REQUIRED ACTION:
All of the records should be given again exactly as they appear.

EXTRACTED RECORDS:
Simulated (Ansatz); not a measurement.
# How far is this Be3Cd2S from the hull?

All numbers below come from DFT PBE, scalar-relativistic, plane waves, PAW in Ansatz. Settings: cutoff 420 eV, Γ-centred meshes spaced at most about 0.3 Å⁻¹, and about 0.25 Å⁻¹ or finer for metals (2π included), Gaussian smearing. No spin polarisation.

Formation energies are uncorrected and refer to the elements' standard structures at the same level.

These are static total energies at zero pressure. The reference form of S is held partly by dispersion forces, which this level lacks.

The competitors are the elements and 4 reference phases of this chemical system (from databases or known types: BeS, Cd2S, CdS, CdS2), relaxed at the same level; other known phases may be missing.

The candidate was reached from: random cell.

WORKED SOLUTION:
Simulated (Ansatz); not a measurement.
# How far is this Be3Cd2S from the hull?

All numbers below come from DFT PBE, scalar-relativistic, plane waves, PAW in Ansatz. Settings: cutoff 420 eV, Γ-centred meshes spaced at most about 0.3 Å⁻¹, and about 0.25 Å⁻¹ or finer for metals (2π included), Gaussian smearing. No spin polarisation.

Formation energies are uncorrected and refer to the elements' standard structures at the same level.

These are static total energies at zero pressure. The reference form of S is held partly by dispersion forces, which this level lacks.

The competitors are the elements and 4 reference phases of this chemical system (from databases or known types: BeS, Cd2S, CdS, CdS2), relaxed at the same level; other known phases may be missing.

The candidate was reached from: random cell.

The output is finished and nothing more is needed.